··········
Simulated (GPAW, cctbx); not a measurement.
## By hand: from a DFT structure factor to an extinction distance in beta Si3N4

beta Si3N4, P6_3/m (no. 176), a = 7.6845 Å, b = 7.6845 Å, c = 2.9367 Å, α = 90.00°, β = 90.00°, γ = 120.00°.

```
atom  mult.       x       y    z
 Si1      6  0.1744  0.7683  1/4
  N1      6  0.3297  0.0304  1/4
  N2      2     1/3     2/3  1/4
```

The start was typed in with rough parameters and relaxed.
··········

Required action - Write every entry out again exactly.

Answer box -
Simulated (GPAW, cctbx); not a measurement.
## By hand: from a DFT structure factor to an extinction distance in beta Si3N4

beta Si3N4, P6_3/m (no. 176), a = 7.6845 Å, b = 7.6845 Å, c = 2.9367 Å, α = 90.00°, β = 90.00°, γ = 120.00°.

```
atom  mult.       x       y    z
 Si1      6  0.1744  0.7683  1/4
  N1      6  0.3297  0.0304  1/4
  N2      2     1/3     2/3  1/4
```

The start was typed in with rough parameters and relaxed.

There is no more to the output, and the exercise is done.